### Brief:
Restate the full set of records exactly, word for word.

### Dataset extract:
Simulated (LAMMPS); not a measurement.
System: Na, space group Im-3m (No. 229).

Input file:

### Response box:
Simulated (LAMMPS); not a measurement.
System: Na, space group Im-3m (No. 229).

Input file:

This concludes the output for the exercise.